- [Assigned task]: Begin with the first line of the entries below and reproduce each line exactly, ending with the line that holds "For Md in [Rn]".

━━━ Data section ━━━

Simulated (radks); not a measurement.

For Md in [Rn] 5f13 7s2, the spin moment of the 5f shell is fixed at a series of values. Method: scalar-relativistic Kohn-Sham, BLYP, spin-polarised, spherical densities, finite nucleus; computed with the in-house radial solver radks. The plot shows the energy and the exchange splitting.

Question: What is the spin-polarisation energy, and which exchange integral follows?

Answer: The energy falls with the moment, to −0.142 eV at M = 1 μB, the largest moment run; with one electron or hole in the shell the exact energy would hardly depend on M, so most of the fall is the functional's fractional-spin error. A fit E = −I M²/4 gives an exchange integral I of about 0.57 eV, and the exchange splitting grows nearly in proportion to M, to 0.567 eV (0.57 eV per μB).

━━━

- [Response box]:
Simulated (radks); not a measurement.

For Md in [Rn] 5f13 7s2, the spin moment of the 5f shell is fixed at a series of values. Method: scalar-relativistic Kohn-Sham, BLYP, spin-polarised, spherical densities, finite nucleus; computed with the in-house radial solver radks. The plot shows the energy and the exchange splitting.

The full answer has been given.